Action item: When you reach the line containing "The hybrid ran", include it and stop; until then, return each line of the material exactly, starting with the first.

Raw data:
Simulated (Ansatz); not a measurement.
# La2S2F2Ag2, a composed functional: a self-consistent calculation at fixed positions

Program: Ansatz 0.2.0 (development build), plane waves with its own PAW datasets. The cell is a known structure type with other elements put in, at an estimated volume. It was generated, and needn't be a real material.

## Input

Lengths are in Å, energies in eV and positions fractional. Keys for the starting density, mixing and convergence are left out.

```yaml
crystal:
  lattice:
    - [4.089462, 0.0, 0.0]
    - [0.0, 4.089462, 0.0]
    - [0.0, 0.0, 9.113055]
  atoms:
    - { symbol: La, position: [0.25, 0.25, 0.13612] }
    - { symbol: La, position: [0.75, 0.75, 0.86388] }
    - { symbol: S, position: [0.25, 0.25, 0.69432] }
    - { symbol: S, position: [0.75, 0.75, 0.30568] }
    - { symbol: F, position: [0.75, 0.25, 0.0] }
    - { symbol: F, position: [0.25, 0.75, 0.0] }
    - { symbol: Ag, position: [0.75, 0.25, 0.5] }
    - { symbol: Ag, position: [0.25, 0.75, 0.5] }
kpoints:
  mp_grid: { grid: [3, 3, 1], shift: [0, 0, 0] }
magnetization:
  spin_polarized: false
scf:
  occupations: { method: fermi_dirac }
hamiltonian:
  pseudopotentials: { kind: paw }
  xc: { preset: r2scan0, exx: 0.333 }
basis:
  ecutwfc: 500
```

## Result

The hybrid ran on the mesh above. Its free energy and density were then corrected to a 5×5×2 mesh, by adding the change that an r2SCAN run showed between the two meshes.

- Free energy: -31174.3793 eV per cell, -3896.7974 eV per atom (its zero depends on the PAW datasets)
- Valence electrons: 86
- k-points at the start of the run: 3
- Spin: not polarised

Task response:
Simulated (Ansatz); not a measurement.
# La2S2F2Ag2, a composed functional: a self-consistent calculation at fixed positions

Program: Ansatz 0.2.0 (development build), plane waves with its own PAW datasets. The cell is a known structure type with other elements put in, at an estimated volume. It was generated, and needn't be a real material.

## Input

Lengths are in Å, energies in eV and positions fractional. Keys for the starting density, mixing and convergence are left out.

```yaml
crystal:
  lattice:
    - [4.089462, 0.0, 0.0]
    - [0.0, 4.089462, 0.0]
    - [0.0, 0.0, 9.113055]
  atoms:
    - { symbol: La, position: [0.25, 0.25, 0.13612] }
    - { symbol: La, position: [0.75, 0.75, 0.86388] }
    - { symbol: S, position: [0.25, 0.25, 0.69432] }
    - { symbol: S, position: [0.75, 0.75, 0.30568] }
    - { symbol: F, position: [0.75, 0.25, 0.0] }
    - { symbol: F, position: [0.25, 0.75, 0.0] }
    - { symbol: Ag, position: [0.75, 0.25, 0.5] }
    - { symbol: Ag, position: [0.25, 0.75, 0.5] }
kpoints:
  mp_grid: { grid: [3, 3, 1], shift: [0, 0, 0] }
magnetization:
  spin_polarized: false
scf:
  occupations: { method: fermi_dirac }
hamiltonian:
  pseudopotentials: { kind: paw }
  xc: { preset: r2scan0, exx: 0.333 }
basis:
  ecutwfc: 500
```

## Result

The hybrid ran on the mesh above. Its free energy and density were then corrected to a 5×5×2 mesh, by adding the change that an r2SCAN run showed between the two meshes.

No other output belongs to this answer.